*ASSIGNED TASK*. Without leaving anything out, print every line of the data.

━━━ DATASET RECORDS ━━━

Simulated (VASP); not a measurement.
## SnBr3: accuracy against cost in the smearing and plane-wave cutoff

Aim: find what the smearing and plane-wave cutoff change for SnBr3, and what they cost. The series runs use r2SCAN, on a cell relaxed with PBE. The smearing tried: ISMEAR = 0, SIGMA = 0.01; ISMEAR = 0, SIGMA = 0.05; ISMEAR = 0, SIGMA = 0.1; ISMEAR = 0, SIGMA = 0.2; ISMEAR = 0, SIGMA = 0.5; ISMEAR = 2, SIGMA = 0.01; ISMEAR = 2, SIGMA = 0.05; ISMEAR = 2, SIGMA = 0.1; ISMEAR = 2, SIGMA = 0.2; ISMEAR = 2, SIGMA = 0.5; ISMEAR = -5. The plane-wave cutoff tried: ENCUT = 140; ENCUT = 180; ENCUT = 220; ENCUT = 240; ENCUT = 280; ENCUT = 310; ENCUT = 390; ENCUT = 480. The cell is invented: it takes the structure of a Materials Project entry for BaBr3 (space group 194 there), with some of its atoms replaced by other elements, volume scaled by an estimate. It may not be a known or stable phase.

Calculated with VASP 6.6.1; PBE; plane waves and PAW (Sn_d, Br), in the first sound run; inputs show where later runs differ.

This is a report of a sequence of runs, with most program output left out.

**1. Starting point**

━━━

*YOUR SOLUTION*.
Simulated (VASP); not a measurement.
## SnBr3: accuracy against cost in the smearing and plane-wave cutoff

Aim: find what the smearing and plane-wave cutoff change for SnBr3, and what they cost. The series runs use r2SCAN, on a cell relaxed with PBE. The smearing tried: ISMEAR = 0, SIGMA = 0.01; ISMEAR = 0, SIGMA = 0.05; ISMEAR = 0, SIGMA = 0.1; ISMEAR = 0, SIGMA = 0.2; ISMEAR = 0, SIGMA = 0.5; ISMEAR = 2, SIGMA = 0.01; ISMEAR = 2, SIGMA = 0.05; ISMEAR = 2, SIGMA = 0.1; ISMEAR = 2, SIGMA = 0.2; ISMEAR = 2, SIGMA = 0.5; ISMEAR = -5. The plane-wave cutoff tried: ENCUT = 140; ENCUT = 180; ENCUT = 220; ENCUT = 240; ENCUT = 280; ENCUT = 310; ENCUT = 390; ENCUT = 480. The cell is invented: it takes the structure of a Materials Project entry for BaBr3 (space group 194 there), with some of its atoms replaced by other elements, volume scaled by an estimate. It may not be a known or stable phase.

Calculated with VASP 6.6.1; PBE; plane waves and PAW (Sn_d, Br), in the first sound run; inputs show where later runs differ.

This is a report of a sequence of runs, with most program output left out.

**1. Starting point**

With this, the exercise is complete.